§ EXERCISE
Only the lines from the one containing "Starting geometry of" through the one containing "Level of theory: Ansatz" should be printed, exactly as they appear below, with both ends included.

§ SUPPLIED INFORMATION
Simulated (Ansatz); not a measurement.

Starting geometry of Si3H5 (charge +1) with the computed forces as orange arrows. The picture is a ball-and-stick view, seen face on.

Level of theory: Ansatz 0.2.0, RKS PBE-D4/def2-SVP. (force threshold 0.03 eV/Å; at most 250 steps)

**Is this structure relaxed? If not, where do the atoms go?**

§ EXERCISE SOLUTION
Starting geometry of Si3H5 (charge +1) with the computed forces as orange arrows. The picture is a ball-and-stick view, seen face on.

Level of theory: Ansatz 0.2.0, RKS PBE-D4/def2-SVP. (force threshold 0.03 eV/Å; at most 250 steps)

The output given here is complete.